##############################

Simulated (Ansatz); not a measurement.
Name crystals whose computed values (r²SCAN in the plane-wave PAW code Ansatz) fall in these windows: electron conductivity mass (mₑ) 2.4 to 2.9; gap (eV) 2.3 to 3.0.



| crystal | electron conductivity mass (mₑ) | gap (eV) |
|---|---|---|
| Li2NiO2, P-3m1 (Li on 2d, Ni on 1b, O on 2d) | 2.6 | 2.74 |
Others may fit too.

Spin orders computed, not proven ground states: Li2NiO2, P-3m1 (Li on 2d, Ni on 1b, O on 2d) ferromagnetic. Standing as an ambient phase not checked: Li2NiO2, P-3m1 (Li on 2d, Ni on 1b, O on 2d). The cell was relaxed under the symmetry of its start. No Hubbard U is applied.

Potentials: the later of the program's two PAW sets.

##############################

Copy, please, every line from the start of the entries down to the line that holds "Spin orders computed, not", with both of those lines included and no others.

- **Solution**:
Simulated (Ansatz); not a measurement.
Name crystals whose computed values (r²SCAN in the plane-wave PAW code Ansatz) fall in these windows: electron conductivity mass (mₑ) 2.4 to 2.9; gap (eV) 2.3 to 3.0.



| crystal | electron conductivity mass (mₑ) | gap (eV) |
|---|---|---|
| Li2NiO2, P-3m1 (Li on 2d, Ni on 1b, O on 2d) | 2.6 | 2.74 |
Others may fit too.

Spin orders computed, not proven ground states: Li2NiO2, P-3m1 (Li on 2d, Ni on 1b, O on 2d) ferromagnetic. Standing as an ambient phase not checked: Li2NiO2, P-3m1 (Li on 2d, Ni on 1b, O on 2d). The cell was relaxed under the symmetry of its start. No Hubbard U is applied.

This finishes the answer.